— EXERCISE —
In this exercise, return each entry exactly as given.

— PROVIDED DATA —
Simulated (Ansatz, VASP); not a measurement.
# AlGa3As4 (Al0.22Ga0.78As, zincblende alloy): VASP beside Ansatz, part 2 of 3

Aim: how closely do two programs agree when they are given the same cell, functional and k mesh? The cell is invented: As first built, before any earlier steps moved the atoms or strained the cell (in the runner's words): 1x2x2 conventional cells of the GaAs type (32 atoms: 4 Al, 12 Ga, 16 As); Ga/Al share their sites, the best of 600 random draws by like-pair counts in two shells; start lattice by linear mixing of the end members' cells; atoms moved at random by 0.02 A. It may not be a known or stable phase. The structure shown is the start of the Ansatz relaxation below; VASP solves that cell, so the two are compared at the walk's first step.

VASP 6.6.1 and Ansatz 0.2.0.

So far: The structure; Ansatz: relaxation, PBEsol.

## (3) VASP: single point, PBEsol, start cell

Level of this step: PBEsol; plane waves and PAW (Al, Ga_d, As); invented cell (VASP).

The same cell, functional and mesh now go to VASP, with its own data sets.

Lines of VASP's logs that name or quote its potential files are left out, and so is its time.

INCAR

— ANSWER SPACE —
Simulated (Ansatz, VASP); not a measurement.
# AlGa3As4 (Al0.22Ga0.78As, zincblende alloy): VASP beside Ansatz, part 2 of 3

Aim: how closely do two programs agree when they are given the same cell, functional and k mesh? The cell is invented: As first built, before any earlier steps moved the atoms or strained the cell (in the runner's words): 1x2x2 conventional cells of the GaAs type (32 atoms: 4 Al, 12 Ga, 16 As); Ga/Al share their sites, the best of 600 random draws by like-pair counts in two shells; start lattice by linear mixing of the end members' cells; atoms moved at random by 0.02 A. It may not be a known or stable phase. The structure shown is the start of the Ansatz relaxation below; VASP solves that cell, so the two are compared at the walk's first step.

VASP 6.6.1 and Ansatz 0.2.0.

So far: The structure; Ansatz: relaxation, PBEsol.

## (3) VASP: single point, PBEsol, start cell

Level of this step: PBEsol; plane waves and PAW (Al, Ga_d, As); invented cell (VASP).

The same cell, functional and mesh now go to VASP, with its own data sets.

Lines of VASP's logs that name or quote its potential files are left out, and so is its time.

INCAR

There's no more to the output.